» **EXTRACTED ENTRIES**
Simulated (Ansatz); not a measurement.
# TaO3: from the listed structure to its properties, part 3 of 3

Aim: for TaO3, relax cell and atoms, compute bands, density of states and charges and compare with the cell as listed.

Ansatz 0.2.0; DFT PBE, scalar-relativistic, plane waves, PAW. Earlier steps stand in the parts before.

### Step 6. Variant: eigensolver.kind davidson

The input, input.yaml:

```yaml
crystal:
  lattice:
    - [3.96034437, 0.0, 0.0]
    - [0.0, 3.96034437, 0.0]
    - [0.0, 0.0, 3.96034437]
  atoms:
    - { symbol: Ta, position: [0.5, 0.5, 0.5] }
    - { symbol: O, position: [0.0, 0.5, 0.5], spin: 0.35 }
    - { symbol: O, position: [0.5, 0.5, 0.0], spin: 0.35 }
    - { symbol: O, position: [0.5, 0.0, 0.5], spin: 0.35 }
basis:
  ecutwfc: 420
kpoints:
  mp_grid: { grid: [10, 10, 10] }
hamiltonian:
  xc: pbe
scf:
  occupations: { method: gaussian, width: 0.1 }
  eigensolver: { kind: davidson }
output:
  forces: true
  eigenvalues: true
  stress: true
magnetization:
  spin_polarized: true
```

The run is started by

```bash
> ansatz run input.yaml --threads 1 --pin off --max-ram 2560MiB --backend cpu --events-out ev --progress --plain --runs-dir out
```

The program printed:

» **TASK ITEM**
Repeat all the entries above without altering anything.

» **RESPONSE BOX**
Simulated (Ansatz); not a measurement.
# TaO3: from the listed structure to its properties, part 3 of 3

Aim: for TaO3, relax cell and atoms, compute bands, density of states and charges and compare with the cell as listed.

Ansatz 0.2.0; DFT PBE, scalar-relativistic, plane waves, PAW. Earlier steps stand in the parts before.

### Step 6. Variant: eigensolver.kind davidson

The input, input.yaml:

```yaml
crystal:
  lattice:
    - [3.96034437, 0.0, 0.0]
    - [0.0, 3.96034437, 0.0]
    - [0.0, 0.0, 3.96034437]
  atoms:
    - { symbol: Ta, position: [0.5, 0.5, 0.5] }
    - { symbol: O, position: [0.0, 0.5, 0.5], spin: 0.35 }
    - { symbol: O, position: [0.5, 0.5, 0.0], spin: 0.35 }
    - { symbol: O, position: [0.5, 0.0, 0.5], spin: 0.35 }
basis:
  ecutwfc: 420
kpoints:
  mp_grid: { grid: [10, 10, 10] }
hamiltonian:
  xc: pbe
scf:
  occupations: { method: gaussian, width: 0.1 }
  eigensolver: { kind: davidson }
output:
  forces: true
  eigenvalues: true
  stress: true
magnetization:
  spin_polarized: true
```

The run is started by

```bash
> ansatz run input.yaml --threads 1 --pin off --max-ram 2560MiB --backend cpu --events-out ev --progress --plain --runs-dir out
```

The program printed:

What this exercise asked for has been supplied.